The data ->
'''

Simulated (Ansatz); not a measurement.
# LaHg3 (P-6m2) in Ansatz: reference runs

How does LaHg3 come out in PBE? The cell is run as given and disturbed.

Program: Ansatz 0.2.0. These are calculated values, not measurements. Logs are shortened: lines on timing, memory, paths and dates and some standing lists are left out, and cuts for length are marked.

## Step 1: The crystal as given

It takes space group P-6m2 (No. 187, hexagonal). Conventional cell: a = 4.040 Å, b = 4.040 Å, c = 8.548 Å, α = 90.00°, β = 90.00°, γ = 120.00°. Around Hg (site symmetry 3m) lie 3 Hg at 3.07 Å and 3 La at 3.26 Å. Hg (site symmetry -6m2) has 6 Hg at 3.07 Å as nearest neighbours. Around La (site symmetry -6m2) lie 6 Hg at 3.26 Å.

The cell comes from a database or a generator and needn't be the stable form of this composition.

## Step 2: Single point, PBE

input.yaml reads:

'''

Assigned task -> When you reach the end of the data, retype all of it exactly.

Exercise answer ->
Simulated (Ansatz); not a measurement.
# LaHg3 (P-6m2) in Ansatz: reference runs

How does LaHg3 come out in PBE? The cell is run as given and disturbed.

Program: Ansatz 0.2.0. These are calculated values, not measurements. Logs are shortened: lines on timing, memory, paths and dates and some standing lists are left out, and cuts for length are marked.

## Step 1: The crystal as given

It takes space group P-6m2 (No. 187, hexagonal). Conventional cell: a = 4.040 Å, b = 4.040 Å, c = 8.548 Å, α = 90.00°, β = 90.00°, γ = 120.00°. Around Hg (site symmetry 3m) lie 3 Hg at 3.07 Å and 3 La at 3.26 Å. Hg (site symmetry -6m2) has 6 Hg at 3.07 Å as nearest neighbours. Around La (site symmetry -6m2) lie 6 Hg at 3.26 Å.

The cell comes from a database or a generator and needn't be the stable form of this composition.

## Step 2: Single point, PBE

input.yaml reads:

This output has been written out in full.